────────────────

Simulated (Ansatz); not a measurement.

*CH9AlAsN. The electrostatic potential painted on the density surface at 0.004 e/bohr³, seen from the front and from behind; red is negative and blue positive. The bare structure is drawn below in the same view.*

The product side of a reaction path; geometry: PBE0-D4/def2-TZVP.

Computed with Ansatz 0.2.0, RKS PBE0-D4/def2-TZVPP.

────────────────

• [Exercise] From top to bottom, repeat the material above word for word.

• [Answer box]
Simulated (Ansatz); not a measurement.

*CH9AlAsN. The electrostatic potential painted on the density surface at 0.004 e/bohr³, seen from the front and from behind; red is negative and blue positive. The bare structure is drawn below in the same view.*

The product side of a reaction path; geometry: PBE0-D4/def2-TZVP.

Computed with Ansatz 0.2.0, RKS PBE0-D4/def2-TZVPP.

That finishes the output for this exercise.